REQUIRED ACTION:
Repeat only the lines running from the beginning of the material through the line that contains "Kβ2 | 7.3 | 64 |".

DATA UNDER STUDY:
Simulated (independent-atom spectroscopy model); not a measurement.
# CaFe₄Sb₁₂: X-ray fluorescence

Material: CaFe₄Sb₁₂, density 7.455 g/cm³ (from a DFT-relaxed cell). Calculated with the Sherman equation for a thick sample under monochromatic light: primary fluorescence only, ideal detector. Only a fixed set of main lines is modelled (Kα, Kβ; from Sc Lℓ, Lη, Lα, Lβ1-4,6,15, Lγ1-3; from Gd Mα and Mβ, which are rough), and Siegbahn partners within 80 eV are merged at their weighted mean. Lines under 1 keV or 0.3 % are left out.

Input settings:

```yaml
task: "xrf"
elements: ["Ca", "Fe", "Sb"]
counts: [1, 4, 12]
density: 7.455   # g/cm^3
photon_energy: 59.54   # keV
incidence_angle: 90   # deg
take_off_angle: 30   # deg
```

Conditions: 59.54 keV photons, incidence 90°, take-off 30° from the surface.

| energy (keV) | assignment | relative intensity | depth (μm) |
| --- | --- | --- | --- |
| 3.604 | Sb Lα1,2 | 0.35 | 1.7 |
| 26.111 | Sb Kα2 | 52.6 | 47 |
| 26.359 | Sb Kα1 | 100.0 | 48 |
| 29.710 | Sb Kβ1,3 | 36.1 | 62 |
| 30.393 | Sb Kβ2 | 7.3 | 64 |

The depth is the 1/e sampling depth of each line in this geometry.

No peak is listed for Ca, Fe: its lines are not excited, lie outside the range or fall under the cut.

TASK RESULT:
Simulated (independent-atom spectroscopy model); not a measurement.
# CaFe₄Sb₁₂: X-ray fluorescence

Material: CaFe₄Sb₁₂, density 7.455 g/cm³ (from a DFT-relaxed cell). Calculated with the Sherman equation for a thick sample under monochromatic light: primary fluorescence only, ideal detector. Only a fixed set of main lines is modelled (Kα, Kβ; from Sc Lℓ, Lη, Lα, Lβ1-4,6,15, Lγ1-3; from Gd Mα and Mβ, which are rough), and Siegbahn partners within 80 eV are merged at their weighted mean. Lines under 1 keV or 0.3 % are left out.

Input settings:

```yaml
task: "xrf"
elements: ["Ca", "Fe", "Sb"]
counts: [1, 4, 12]
density: 7.455   # g/cm^3
photon_energy: 59.54   # keV
incidence_angle: 90   # deg
take_off_angle: 30   # deg
```

Conditions: 59.54 keV photons, incidence 90°, take-off 30° from the surface.

| energy (keV) | assignment | relative intensity | depth (μm) |
| --- | --- | --- | --- |
| 3.604 | Sb Lα1,2 | 0.35 | 1.7 |
| 26.111 | Sb Kα2 | 52.6 | 47 |
| 26.359 | Sb Kα1 | 100.0 | 48 |
| 29.710 | Sb Kβ1,3 | 36.1 | 62 |
| 30.393 | Sb Kβ2 | 7.3 | 64 |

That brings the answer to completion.